**ASSIGNMENT:** Up to and including the line with "## LaAs (Fm-3m): vibrational", please reproduce the lines below exactly, beginning with the first.

--- START ---

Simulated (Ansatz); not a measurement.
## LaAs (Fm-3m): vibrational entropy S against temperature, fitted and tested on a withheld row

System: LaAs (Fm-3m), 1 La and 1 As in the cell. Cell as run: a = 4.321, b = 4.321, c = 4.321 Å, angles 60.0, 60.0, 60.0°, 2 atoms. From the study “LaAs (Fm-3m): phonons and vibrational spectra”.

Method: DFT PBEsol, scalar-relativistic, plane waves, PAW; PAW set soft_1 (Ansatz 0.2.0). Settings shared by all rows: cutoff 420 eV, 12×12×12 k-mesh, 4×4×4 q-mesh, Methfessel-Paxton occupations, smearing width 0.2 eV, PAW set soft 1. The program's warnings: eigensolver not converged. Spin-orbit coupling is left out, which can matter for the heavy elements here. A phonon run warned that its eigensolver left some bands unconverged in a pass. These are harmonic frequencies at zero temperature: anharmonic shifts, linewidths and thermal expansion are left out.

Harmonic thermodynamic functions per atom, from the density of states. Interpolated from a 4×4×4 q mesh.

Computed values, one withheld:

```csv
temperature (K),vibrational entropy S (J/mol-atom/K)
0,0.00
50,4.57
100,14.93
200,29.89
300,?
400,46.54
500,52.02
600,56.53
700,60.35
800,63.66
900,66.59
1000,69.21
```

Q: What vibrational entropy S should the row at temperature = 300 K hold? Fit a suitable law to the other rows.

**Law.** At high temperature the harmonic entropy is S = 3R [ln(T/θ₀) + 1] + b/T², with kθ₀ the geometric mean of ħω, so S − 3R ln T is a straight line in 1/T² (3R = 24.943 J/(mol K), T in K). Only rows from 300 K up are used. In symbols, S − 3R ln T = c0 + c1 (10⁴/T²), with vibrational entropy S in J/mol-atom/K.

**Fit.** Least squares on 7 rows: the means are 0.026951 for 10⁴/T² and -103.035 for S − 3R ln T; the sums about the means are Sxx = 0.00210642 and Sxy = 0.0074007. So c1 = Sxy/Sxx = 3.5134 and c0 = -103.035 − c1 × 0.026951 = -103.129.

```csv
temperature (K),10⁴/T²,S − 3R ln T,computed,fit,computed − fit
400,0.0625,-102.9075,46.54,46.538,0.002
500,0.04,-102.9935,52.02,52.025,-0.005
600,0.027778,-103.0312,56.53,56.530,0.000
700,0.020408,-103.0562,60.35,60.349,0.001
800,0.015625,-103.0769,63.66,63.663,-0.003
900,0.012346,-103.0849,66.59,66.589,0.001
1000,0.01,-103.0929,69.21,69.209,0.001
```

--- END ---

**RESULT:**
Simulated (Ansatz); not a measurement.
## LaAs (Fm-3m): vibrational entropy S against temperature, fitted and tested on a withheld row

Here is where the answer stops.